*Work instruction:* Output the lines below exactly, please, from the first line until the line with "Predict the final total energy.", counting both.

=== Section Start ===

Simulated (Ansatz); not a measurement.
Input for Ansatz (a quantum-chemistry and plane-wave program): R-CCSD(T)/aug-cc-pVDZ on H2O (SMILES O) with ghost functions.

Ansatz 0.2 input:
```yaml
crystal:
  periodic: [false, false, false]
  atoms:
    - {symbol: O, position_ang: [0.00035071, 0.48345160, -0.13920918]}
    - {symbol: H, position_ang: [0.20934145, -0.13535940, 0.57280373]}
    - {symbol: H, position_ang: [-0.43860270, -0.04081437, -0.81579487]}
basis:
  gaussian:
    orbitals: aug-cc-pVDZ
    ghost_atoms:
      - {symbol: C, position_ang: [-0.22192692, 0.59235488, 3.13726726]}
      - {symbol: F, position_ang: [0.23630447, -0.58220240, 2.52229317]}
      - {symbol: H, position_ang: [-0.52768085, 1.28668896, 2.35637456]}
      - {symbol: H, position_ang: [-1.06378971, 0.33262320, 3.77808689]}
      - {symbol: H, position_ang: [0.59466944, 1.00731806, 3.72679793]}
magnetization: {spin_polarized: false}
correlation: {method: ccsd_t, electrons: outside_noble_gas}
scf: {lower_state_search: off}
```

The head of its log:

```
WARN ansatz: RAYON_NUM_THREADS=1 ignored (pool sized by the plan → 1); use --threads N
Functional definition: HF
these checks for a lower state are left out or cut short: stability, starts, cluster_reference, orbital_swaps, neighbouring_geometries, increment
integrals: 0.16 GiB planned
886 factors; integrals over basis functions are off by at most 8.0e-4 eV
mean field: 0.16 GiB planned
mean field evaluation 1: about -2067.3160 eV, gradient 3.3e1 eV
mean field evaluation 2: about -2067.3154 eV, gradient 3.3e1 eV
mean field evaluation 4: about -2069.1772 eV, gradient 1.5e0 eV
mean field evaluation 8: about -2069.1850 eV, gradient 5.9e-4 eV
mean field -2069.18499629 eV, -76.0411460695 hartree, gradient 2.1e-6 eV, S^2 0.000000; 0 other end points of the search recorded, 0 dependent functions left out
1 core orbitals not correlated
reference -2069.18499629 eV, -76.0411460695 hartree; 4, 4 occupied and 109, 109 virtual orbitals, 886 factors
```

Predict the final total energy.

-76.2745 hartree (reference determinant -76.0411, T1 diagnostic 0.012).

=== Section End ===

*Written response:*
Simulated (Ansatz); not a measurement.
Input for Ansatz (a quantum-chemistry and plane-wave program): R-CCSD(T)/aug-cc-pVDZ on H2O (SMILES O) with ghost functions.

Ansatz 0.2 input:
```yaml
crystal:
  periodic: [false, false, false]
  atoms:
    - {symbol: O, position_ang: [0.00035071, 0.48345160, -0.13920918]}
    - {symbol: H, position_ang: [0.20934145, -0.13535940, 0.57280373]}
    - {symbol: H, position_ang: [-0.43860270, -0.04081437, -0.81579487]}
basis:
  gaussian:
    orbitals: aug-cc-pVDZ
    ghost_atoms:
      - {symbol: C, position_ang: [-0.22192692, 0.59235488, 3.13726726]}
      - {symbol: F, position_ang: [0.23630447, -0.58220240, 2.52229317]}
      - {symbol: H, position_ang: [-0.52768085, 1.28668896, 2.35637456]}
      - {symbol: H, position_ang: [-1.06378971, 0.33262320, 3.77808689]}
      - {symbol: H, position_ang: [0.59466944, 1.00731806, 3.72679793]}
magnetization: {spin_polarized: false}
correlation: {method: ccsd_t, electrons: outside_noble_gas}
scf: {lower_state_search: off}
```

The head of its log:

```
WARN ansatz: RAYON_NUM_THREADS=1 ignored (pool sized by the plan → 1); use --threads N
Functional definition: HF
these checks for a lower state are left out or cut short: stability, starts, cluster_reference, orbital_swaps, neighbouring_geometries, increment
integrals: 0.16 GiB planned
886 factors; integrals over basis functions are off by at most 8.0e-4 eV
mean field: 0.16 GiB planned
mean field evaluation 1: about -2067.3160 eV, gradient 3.3e1 eV
mean field evaluation 2: about -2067.3154 eV, gradient 3.3e1 eV
mean field evaluation 4: about -2069.1772 eV, gradient 1.5e0 eV
mean field evaluation 8: about -2069.1850 eV, gradient 5.9e-4 eV
mean field -2069.18499629 eV, -76.0411460695 hartree, gradient 2.1e-6 eV, S^2 0.000000; 0 other end points of the search recorded, 0 dependent functions left out
1 core orbitals not correlated
reference -2069.18499629 eV, -76.0411460695 hartree; 4, 4 occupied and 109, 109 virtual orbitals, 886 factors
```

Predict the final total energy.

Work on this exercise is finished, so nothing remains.